=== Provided records ===
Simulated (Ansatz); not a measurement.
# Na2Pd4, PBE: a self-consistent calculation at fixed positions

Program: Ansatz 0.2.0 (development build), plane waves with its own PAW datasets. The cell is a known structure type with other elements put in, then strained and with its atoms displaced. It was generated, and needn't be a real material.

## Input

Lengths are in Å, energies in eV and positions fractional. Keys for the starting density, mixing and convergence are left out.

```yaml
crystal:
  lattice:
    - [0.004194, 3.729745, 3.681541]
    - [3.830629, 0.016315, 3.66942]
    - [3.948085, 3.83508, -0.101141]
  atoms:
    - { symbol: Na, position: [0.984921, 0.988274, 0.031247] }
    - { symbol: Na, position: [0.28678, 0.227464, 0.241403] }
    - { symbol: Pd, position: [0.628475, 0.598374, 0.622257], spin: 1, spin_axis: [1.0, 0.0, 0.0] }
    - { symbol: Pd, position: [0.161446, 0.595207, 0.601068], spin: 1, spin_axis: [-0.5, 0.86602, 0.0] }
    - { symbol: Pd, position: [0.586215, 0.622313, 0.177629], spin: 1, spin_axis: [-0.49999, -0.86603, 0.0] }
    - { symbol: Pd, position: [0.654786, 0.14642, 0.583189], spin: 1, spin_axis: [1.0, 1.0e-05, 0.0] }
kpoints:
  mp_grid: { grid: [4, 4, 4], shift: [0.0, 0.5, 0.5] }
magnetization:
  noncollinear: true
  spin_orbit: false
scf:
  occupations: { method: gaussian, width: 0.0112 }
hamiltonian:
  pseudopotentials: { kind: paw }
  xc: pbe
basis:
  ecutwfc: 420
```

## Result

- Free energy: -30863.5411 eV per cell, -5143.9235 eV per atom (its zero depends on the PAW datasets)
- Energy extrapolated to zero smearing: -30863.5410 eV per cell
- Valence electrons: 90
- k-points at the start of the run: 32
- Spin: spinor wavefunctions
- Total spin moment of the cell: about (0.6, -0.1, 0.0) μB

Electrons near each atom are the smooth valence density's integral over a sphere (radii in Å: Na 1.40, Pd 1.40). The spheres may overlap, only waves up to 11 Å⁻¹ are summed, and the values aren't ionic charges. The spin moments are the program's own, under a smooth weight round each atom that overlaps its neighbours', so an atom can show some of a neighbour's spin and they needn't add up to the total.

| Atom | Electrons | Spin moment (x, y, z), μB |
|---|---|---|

=== Brief ===
The line above containing "- Spin: spinor wavefunctions", the line containing "(x, y, z), μB |", and every line between them are to be transcribed exactly; no other line is wanted.

=== Written response ===
- Spin: spinor wavefunctions
- Total spin moment of the cell: about (0.6, -0.1, 0.0) μB

Electrons near each atom are the smooth valence density's integral over a sphere (radii in Å: Na 1.40, Pd 1.40). The spheres may overlap, only waves up to 11 Å⁻¹ are summed, and the values aren't ionic charges. The spin moments are the program's own, under a smooth weight round each atom that overlaps its neighbours', so an atom can show some of a neighbour's spin and they needn't add up to the total.

| Atom | Electrons | Spin moment (x, y, z), μB |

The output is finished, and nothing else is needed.